_RECORDS SHOWN_
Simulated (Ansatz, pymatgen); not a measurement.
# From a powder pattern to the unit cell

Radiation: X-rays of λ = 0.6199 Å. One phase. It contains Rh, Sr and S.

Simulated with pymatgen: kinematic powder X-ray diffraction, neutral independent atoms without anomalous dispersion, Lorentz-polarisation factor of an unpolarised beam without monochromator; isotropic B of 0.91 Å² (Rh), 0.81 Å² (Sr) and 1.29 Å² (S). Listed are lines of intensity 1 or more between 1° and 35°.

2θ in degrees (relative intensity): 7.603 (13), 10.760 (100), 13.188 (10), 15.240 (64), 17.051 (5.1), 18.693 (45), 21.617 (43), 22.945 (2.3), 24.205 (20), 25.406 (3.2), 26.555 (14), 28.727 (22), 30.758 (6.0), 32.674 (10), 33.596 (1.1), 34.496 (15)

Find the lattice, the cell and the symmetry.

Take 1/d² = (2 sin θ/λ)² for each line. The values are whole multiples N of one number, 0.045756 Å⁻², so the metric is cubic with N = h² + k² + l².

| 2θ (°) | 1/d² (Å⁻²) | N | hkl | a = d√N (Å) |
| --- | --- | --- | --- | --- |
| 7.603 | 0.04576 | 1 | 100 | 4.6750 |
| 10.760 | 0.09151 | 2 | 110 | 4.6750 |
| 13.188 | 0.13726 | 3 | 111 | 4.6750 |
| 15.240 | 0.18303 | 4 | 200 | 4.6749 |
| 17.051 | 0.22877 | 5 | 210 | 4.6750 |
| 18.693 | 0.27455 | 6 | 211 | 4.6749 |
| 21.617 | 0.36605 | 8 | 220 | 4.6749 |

_WORK TASK_
Please return every line of the data, unaltered.

_RESPONSE AREA_
Simulated (Ansatz, pymatgen); not a measurement.
# From a powder pattern to the unit cell

Radiation: X-rays of λ = 0.6199 Å. One phase. It contains Rh, Sr and S.

Simulated with pymatgen: kinematic powder X-ray diffraction, neutral independent atoms without anomalous dispersion, Lorentz-polarisation factor of an unpolarised beam without monochromator; isotropic B of 0.91 Å² (Rh), 0.81 Å² (Sr) and 1.29 Å² (S). Listed are lines of intensity 1 or more between 1° and 35°.

2θ in degrees (relative intensity): 7.603 (13), 10.760 (100), 13.188 (10), 15.240 (64), 17.051 (5.1), 18.693 (45), 21.617 (43), 22.945 (2.3), 24.205 (20), 25.406 (3.2), 26.555 (14), 28.727 (22), 30.758 (6.0), 32.674 (10), 33.596 (1.1), 34.496 (15)

Find the lattice, the cell and the symmetry.

Take 1/d² = (2 sin θ/λ)² for each line. The values are whole multiples N of one number, 0.045756 Å⁻², so the metric is cubic with N = h² + k² + l².

| 2θ (°) | 1/d² (Å⁻²) | N | hkl | a = d√N (Å) |
| --- | --- | --- | --- | --- |
| 7.603 | 0.04576 | 1 | 100 | 4.6750 |
| 10.760 | 0.09151 | 2 | 110 | 4.6750 |
| 13.188 | 0.13726 | 3 | 111 | 4.6750 |
| 15.240 | 0.18303 | 4 | 200 | 4.6749 |
| 17.051 | 0.22877 | 5 | 210 | 4.6750 |
| 18.693 | 0.27455 | 6 | 211 | 4.6749 |
| 21.617 | 0.36605 | 8 | 220 | 4.6749 |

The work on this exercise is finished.